## [WORK ORDER]
Look through the listing below and write out exactly the lines from the line with "Zn on average |" to the line with "Weights bi bj/⟨b⟩²", both included, and no others.

## [SOURCE DATA]
####

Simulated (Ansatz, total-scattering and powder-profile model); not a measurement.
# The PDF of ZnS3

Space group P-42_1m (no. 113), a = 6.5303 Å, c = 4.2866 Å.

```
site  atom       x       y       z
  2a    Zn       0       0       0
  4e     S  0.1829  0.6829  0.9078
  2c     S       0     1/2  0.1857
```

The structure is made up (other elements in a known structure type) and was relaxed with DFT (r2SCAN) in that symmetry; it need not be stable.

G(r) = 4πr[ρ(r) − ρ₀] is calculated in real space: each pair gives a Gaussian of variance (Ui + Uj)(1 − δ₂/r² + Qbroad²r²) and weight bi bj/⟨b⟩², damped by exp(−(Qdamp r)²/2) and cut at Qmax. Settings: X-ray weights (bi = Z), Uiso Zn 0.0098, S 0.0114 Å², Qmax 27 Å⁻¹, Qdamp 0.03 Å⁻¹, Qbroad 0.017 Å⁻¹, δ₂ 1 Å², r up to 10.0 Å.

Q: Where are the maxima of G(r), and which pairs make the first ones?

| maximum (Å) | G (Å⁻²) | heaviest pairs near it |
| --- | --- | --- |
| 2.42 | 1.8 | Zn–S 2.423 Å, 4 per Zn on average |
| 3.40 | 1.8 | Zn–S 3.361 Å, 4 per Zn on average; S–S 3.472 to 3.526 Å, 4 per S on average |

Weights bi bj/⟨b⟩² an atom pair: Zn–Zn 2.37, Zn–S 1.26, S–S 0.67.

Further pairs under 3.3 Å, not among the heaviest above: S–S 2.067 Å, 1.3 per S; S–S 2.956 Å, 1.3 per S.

####

## [EXERCISE OUTPUT]
| 2.42 | 1.8 | Zn–S 2.423 Å, 4 per Zn on average |
| 3.40 | 1.8 | Zn–S 3.361 Å, 4 per Zn on average; S–S 3.472 to 3.526 Å, 4 per S on average |

Weights bi bj/⟨b⟩² an atom pair: Zn–Zn 2.37, Zn–S 1.26, S–S 0.67.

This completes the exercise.